-- REQUIRED ACTION --
Print the listing exactly, but only as far as the line containing "- hardware: 1". The first line and that line are both included.

-- DATASET RECORDS --
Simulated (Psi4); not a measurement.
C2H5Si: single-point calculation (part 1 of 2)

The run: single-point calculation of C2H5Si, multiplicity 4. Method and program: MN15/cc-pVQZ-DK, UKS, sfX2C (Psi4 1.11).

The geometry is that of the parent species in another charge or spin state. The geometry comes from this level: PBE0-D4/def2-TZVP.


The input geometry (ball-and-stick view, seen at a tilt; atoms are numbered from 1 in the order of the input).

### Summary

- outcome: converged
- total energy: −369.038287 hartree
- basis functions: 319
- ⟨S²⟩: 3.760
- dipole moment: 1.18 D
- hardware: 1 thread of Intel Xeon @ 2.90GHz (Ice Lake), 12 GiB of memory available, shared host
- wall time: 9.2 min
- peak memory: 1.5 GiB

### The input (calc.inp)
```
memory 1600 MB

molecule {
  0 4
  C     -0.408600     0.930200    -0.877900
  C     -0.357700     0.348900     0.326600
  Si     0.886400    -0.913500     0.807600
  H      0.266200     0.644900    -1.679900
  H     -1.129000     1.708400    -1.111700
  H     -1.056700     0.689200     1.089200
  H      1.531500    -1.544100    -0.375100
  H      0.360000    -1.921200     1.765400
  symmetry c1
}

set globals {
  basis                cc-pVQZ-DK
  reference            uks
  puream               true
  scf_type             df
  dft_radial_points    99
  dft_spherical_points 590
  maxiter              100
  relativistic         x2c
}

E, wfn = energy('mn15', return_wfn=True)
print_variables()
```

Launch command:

-- RESPONSE AREA --
Simulated (Psi4); not a measurement.
C2H5Si: single-point calculation (part 1 of 2)

The run: single-point calculation of C2H5Si, multiplicity 4. Method and program: MN15/cc-pVQZ-DK, UKS, sfX2C (Psi4 1.11).

The geometry is that of the parent species in another charge or spin state. The geometry comes from this level: PBE0-D4/def2-TZVP.


The input geometry (ball-and-stick view, seen at a tilt; atoms are numbered from 1 in the order of the input).

### Summary

- outcome: converged
- total energy: −369.038287 hartree
- basis functions: 319
- ⟨S²⟩: 3.760
- dipole moment: 1.18 D
- hardware: 1 thread of Intel Xeon @ 2.90GHz (Ice Lake), 12 GiB of memory available, shared host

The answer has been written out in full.